* [Assignment]:
Please copy, exactly as they appear below, the lines from the one containing "520 | 500 |" through the one containing "A: Pressure (GPa): 3.6;".

=== Source data ===
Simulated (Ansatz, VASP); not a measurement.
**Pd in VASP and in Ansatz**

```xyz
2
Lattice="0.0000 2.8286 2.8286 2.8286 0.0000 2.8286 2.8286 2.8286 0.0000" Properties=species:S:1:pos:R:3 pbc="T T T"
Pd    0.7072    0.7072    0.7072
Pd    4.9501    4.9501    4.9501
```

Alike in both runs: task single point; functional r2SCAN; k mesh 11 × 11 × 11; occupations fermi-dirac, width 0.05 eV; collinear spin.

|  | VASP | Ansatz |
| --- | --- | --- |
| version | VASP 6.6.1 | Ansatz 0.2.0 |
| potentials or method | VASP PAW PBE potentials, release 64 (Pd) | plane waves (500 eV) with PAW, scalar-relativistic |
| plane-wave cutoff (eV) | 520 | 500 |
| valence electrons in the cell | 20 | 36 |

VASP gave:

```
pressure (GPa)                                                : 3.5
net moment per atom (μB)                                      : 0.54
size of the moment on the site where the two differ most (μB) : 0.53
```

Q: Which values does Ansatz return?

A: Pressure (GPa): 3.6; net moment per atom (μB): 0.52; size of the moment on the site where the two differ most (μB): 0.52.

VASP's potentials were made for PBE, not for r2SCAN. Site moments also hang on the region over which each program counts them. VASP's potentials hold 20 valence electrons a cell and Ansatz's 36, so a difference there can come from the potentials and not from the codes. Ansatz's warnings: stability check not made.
===

* [Exercise answer]:
| plane-wave cutoff (eV) | 520 | 500 |
| valence electrons in the cell | 20 | 36 |

VASP gave:

```
pressure (GPa)                                                : 3.5
net moment per atom (μB)                                      : 0.54
size of the moment on the site where the two differ most (μB) : 0.53
```

Q: Which values does Ansatz return?

A: Pressure (GPa): 3.6; net moment per atom (μB): 0.52; size of the moment on the site where the two differ most (μB): 0.52.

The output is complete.